> MATERIAL SHOWN
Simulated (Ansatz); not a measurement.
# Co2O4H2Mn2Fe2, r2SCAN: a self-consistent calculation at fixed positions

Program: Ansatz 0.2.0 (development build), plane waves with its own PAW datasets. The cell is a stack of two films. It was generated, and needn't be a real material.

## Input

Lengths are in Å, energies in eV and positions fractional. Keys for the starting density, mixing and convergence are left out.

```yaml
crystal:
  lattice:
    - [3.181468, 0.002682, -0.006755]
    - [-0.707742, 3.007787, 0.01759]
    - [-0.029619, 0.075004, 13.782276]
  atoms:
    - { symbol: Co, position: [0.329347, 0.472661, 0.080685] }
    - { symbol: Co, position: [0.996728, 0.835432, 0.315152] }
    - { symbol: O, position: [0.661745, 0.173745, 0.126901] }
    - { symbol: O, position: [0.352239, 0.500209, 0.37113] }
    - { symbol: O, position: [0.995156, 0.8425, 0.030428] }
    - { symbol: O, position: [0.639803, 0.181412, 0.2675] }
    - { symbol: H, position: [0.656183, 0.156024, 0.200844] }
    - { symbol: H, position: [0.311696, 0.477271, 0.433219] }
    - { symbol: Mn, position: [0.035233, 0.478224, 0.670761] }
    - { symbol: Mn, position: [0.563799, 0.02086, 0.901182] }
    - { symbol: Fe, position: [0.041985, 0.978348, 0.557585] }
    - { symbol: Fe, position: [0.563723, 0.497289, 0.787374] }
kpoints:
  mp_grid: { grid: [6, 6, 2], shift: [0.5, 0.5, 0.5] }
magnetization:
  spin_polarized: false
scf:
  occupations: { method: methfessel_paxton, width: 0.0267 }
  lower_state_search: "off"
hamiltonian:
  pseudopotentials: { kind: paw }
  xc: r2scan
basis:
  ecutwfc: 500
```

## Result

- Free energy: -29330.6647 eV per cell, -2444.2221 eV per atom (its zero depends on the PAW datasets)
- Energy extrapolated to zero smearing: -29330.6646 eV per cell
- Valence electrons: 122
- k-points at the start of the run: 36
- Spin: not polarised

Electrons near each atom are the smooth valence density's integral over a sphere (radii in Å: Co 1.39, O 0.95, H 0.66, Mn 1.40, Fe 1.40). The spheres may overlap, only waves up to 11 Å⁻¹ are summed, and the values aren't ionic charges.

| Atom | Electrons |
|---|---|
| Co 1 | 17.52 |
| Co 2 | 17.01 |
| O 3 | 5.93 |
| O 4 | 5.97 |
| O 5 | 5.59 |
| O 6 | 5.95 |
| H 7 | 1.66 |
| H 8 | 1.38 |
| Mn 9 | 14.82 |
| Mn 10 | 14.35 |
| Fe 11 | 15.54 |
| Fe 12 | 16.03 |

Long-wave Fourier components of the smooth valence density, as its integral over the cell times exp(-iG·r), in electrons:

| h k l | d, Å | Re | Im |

> WORK REQUEST
From the data above, return every line from the line that has "- Valence electrons: 122" up to and including the line that has "12 | 16.03 |", exactly.

> ANSWER BOX
- Valence electrons: 122
- k-points at the start of the run: 36
- Spin: not polarised

Electrons near each atom are the smooth valence density's integral over a sphere (radii in Å: Co 1.39, O 0.95, H 0.66, Mn 1.40, Fe 1.40). The spheres may overlap, only waves up to 11 Å⁻¹ are summed, and the values aren't ionic charges.

| Atom | Electrons |
|---|---|
| Co 1 | 17.52 |
| Co 2 | 17.01 |
| O 3 | 5.93 |
| O 4 | 5.97 |
| O 5 | 5.59 |
| O 6 | 5.95 |
| H 7 | 1.66 |
| H 8 | 1.38 |
| Mn 9 | 14.82 |
| Mn 10 | 14.35 |
| Fe 11 | 15.54 |
| Fe 12 | 16.03 |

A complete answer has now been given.